## Provided information
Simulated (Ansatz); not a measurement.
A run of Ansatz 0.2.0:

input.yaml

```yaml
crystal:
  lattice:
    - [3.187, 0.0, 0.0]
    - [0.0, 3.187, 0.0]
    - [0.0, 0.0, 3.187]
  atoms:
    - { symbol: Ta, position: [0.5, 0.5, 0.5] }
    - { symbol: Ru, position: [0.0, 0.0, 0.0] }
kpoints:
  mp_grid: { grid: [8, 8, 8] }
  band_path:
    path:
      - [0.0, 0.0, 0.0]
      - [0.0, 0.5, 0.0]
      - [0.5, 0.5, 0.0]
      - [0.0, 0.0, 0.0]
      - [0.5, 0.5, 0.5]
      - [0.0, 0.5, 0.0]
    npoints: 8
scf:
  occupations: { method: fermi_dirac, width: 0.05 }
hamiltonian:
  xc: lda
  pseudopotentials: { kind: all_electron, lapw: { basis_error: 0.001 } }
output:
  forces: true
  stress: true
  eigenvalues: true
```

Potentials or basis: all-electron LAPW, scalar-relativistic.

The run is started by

## Assignment
Retype every line of the material exactly as given.

## Your solution
Simulated (Ansatz); not a measurement.
A run of Ansatz 0.2.0:

input.yaml

```yaml
crystal:
  lattice:
    - [3.187, 0.0, 0.0]
    - [0.0, 3.187, 0.0]
    - [0.0, 0.0, 3.187]
  atoms:
    - { symbol: Ta, position: [0.5, 0.5, 0.5] }
    - { symbol: Ru, position: [0.0, 0.0, 0.0] }
kpoints:
  mp_grid: { grid: [8, 8, 8] }
  band_path:
    path:
      - [0.0, 0.0, 0.0]
      - [0.0, 0.5, 0.0]
      - [0.5, 0.5, 0.0]
      - [0.0, 0.0, 0.0]
      - [0.5, 0.5, 0.5]
      - [0.0, 0.5, 0.0]
    npoints: 8
scf:
  occupations: { method: fermi_dirac, width: 0.05 }
hamiltonian:
  xc: lda
  pseudopotentials: { kind: all_electron, lapw: { basis_error: 0.001 } }
output:
  forces: true
  stress: true
  eigenvalues: true
```

Potentials or basis: all-electron LAPW, scalar-relativistic.

The run is started by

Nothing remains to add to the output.